::::::
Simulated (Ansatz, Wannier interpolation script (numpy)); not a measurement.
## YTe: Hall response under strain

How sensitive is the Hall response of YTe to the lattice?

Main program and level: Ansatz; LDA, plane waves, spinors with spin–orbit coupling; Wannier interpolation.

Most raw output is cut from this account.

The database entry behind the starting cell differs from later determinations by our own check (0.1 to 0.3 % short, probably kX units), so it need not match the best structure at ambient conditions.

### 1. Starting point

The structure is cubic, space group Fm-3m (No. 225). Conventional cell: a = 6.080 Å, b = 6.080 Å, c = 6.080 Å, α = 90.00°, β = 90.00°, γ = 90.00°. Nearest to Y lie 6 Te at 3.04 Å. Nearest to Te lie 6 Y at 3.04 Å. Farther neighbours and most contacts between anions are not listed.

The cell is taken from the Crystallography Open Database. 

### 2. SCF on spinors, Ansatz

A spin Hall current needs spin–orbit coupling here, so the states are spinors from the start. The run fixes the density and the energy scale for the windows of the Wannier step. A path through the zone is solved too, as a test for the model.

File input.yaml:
::::::

* [Action item]:
Exactly as they appear above, transcribe the records in full.

* [Written response]:
Simulated (Ansatz, Wannier interpolation script (numpy)); not a measurement.
## YTe: Hall response under strain

How sensitive is the Hall response of YTe to the lattice?

Main program and level: Ansatz; LDA, plane waves, spinors with spin–orbit coupling; Wannier interpolation.

Most raw output is cut from this account.

The database entry behind the starting cell differs from later determinations by our own check (0.1 to 0.3 % short, probably kX units), so it need not match the best structure at ambient conditions.

### 1. Starting point

The structure is cubic, space group Fm-3m (No. 225). Conventional cell: a = 6.080 Å, b = 6.080 Å, c = 6.080 Å, α = 90.00°, β = 90.00°, γ = 90.00°. Nearest to Y lie 6 Te at 3.04 Å. Nearest to Te lie 6 Y at 3.04 Å. Farther neighbours and most contacts between anions are not listed.

The cell is taken from the Crystallography Open Database. 

### 2. SCF on spinors, Ansatz

A spin Hall current needs spin–orbit coupling here, so the states are spinors from the start. The run fixes the density and the energy scale for the windows of the Wannier step. A path through the zone is solved too, as a test for the model.

File input.yaml:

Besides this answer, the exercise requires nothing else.